### Required action
Each line of the data below from the one holding "Lengths are in" to the one holding "16.1 | -5.99 |", inclusive, is to be reproduced exactly; no other line belongs in the answer.

### Material provided
· · ·

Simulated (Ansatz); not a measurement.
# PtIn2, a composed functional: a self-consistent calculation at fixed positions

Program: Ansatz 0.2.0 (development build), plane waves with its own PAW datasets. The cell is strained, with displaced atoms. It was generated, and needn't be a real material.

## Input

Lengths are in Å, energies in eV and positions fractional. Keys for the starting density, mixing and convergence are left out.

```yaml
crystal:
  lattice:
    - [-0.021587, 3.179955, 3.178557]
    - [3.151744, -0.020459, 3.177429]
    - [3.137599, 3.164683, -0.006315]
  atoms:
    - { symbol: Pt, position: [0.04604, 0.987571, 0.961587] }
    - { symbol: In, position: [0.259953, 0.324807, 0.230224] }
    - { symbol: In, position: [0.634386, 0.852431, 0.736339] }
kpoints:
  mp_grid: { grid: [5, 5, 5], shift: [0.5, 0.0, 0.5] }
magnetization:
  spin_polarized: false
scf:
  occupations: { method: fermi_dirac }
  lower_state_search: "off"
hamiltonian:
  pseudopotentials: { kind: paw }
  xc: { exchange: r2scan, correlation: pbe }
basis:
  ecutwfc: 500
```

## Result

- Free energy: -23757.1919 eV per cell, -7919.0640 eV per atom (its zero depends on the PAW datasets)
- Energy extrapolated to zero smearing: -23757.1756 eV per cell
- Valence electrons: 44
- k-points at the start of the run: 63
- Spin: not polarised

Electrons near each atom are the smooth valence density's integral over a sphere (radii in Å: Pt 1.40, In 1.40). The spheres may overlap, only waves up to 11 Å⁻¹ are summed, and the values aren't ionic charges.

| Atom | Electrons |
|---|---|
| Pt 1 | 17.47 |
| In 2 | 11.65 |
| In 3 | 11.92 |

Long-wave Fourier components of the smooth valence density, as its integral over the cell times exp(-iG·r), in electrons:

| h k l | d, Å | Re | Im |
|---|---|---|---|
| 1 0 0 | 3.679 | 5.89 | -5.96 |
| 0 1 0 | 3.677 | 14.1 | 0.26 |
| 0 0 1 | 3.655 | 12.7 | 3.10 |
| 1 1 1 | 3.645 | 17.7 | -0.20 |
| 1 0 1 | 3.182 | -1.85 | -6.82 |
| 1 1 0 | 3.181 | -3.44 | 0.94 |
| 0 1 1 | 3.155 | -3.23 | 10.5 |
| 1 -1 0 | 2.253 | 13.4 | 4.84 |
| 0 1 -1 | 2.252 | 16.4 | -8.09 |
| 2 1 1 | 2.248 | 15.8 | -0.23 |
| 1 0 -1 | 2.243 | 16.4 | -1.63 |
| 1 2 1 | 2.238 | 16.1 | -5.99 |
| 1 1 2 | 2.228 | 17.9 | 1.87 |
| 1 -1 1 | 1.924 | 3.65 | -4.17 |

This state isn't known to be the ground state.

· · ·

### Your solution
Lengths are in Å, energies in eV and positions fractional. Keys for the starting density, mixing and convergence are left out.

```yaml
crystal:
  lattice:
    - [-0.021587, 3.179955, 3.178557]
    - [3.151744, -0.020459, 3.177429]
    - [3.137599, 3.164683, -0.006315]
  atoms:
    - { symbol: Pt, position: [0.04604, 0.987571, 0.961587] }
    - { symbol: In, position: [0.259953, 0.324807, 0.230224] }
    - { symbol: In, position: [0.634386, 0.852431, 0.736339] }
kpoints:
  mp_grid: { grid: [5, 5, 5], shift: [0.5, 0.0, 0.5] }
magnetization:
  spin_polarized: false
scf:
  occupations: { method: fermi_dirac }
  lower_state_search: "off"
hamiltonian:
  pseudopotentials: { kind: paw }
  xc: { exchange: r2scan, correlation: pbe }
basis:
  ecutwfc: 500
```

## Result

- Free energy: -23757.1919 eV per cell, -7919.0640 eV per atom (its zero depends on the PAW datasets)
- Energy extrapolated to zero smearing: -23757.1756 eV per cell
- Valence electrons: 44
- k-points at the start of the run: 63
- Spin: not polarised

Electrons near each atom are the smooth valence density's integral over a sphere (radii in Å: Pt 1.40, In 1.40). The spheres may overlap, only waves up to 11 Å⁻¹ are summed, and the values aren't ionic charges.

| Atom | Electrons |
|---|---|
| Pt 1 | 17.47 |
| In 2 | 11.65 |
| In 3 | 11.92 |

Long-wave Fourier components of the smooth valence density, as its integral over the cell times exp(-iG·r), in electrons:

| h k l | d, Å | Re | Im |
|---|---|---|---|
| 1 0 0 | 3.679 | 5.89 | -5.96 |
| 0 1 0 | 3.677 | 14.1 | 0.26 |
| 0 0 1 | 3.655 | 12.7 | 3.10 |
| 1 1 1 | 3.645 | 17.7 | -0.20 |
| 1 0 1 | 3.182 | -1.85 | -6.82 |
| 1 1 0 | 3.181 | -3.44 | 0.94 |
| 0 1 1 | 3.155 | -3.23 | 10.5 |
| 1 -1 0 | 2.253 | 13.4 | 4.84 |
| 0 1 -1 | 2.252 | 16.4 | -8.09 |
| 2 1 1 | 2.248 | 15.8 | -0.23 |
| 1 0 -1 | 2.243 | 16.4 | -1.63 |
| 1 2 1 | 2.238 | 16.1 | -5.99 |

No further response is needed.